[PROVIDED DATA]
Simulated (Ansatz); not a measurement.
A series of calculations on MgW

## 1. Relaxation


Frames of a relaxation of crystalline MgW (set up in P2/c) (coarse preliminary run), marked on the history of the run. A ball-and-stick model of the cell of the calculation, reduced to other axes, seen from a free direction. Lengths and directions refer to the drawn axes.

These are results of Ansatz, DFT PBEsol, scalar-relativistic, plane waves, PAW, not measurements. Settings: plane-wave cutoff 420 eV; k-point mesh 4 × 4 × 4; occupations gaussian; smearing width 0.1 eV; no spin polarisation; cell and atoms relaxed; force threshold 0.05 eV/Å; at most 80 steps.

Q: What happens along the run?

[ACTION ITEM] Up to and including the line that contains "These are results", restate word for word every line of the entries, starting from the first.

[WRITTEN ANSWER]
Simulated (Ansatz); not a measurement.
A series of calculations on MgW

## 1. Relaxation


Frames of a relaxation of crystalline MgW (set up in P2/c) (coarse preliminary run), marked on the history of the run. A ball-and-stick model of the cell of the calculation, reduced to other axes, seen from a free direction. Lengths and directions refer to the drawn axes.

These are results of Ansatz, DFT PBEsol, scalar-relativistic, plane waves, PAW, not measurements. Settings: plane-wave cutoff 420 eV; k-point mesh 4 × 4 × 4; occupations gaussian; smearing width 0.1 eV; no spin polarisation; cell and atoms relaxed; force threshold 0.05 eV/Å; at most 80 steps.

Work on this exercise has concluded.